**Information given:**
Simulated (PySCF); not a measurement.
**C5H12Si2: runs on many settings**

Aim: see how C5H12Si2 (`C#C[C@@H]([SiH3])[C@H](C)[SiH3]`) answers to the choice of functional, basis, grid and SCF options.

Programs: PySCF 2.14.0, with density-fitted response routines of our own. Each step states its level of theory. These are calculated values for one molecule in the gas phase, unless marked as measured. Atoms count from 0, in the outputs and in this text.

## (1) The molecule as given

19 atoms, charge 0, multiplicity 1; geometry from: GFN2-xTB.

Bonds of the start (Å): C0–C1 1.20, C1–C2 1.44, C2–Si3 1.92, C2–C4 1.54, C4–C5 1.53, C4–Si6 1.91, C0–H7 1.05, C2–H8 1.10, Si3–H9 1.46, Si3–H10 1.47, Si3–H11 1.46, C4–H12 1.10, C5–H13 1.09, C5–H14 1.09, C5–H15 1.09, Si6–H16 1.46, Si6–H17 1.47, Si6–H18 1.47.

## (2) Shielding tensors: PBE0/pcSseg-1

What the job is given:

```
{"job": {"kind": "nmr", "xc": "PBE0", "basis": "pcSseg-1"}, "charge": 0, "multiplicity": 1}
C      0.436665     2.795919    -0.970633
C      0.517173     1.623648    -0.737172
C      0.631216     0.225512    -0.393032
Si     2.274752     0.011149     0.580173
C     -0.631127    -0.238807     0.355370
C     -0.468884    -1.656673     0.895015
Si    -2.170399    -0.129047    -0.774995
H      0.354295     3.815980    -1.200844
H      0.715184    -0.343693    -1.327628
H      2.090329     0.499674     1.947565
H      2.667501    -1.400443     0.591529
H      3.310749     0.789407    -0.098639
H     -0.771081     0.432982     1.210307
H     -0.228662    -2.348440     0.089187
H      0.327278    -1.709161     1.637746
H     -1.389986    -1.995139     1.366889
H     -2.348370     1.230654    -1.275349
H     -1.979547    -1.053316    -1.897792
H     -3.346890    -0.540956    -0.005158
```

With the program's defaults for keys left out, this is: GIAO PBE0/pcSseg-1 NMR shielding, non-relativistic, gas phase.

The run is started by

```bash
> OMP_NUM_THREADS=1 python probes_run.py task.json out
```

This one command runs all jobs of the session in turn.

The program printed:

**Required action:** Could you output, exactly and with nothing else, the lines from the start of the records through the line containing "19 atoms, charge"?

**Response box:**
Simulated (PySCF); not a measurement.
**C5H12Si2: runs on many settings**

Aim: see how C5H12Si2 (`C#C[C@@H]([SiH3])[C@H](C)[SiH3]`) answers to the choice of functional, basis, grid and SCF options.

Programs: PySCF 2.14.0, with density-fitted response routines of our own. Each step states its level of theory. These are calculated values for one molecule in the gas phase, unless marked as measured. Atoms count from 0, in the outputs and in this text.

## (1) The molecule as given

19 atoms, charge 0, multiplicity 1; geometry from: GFN2-xTB.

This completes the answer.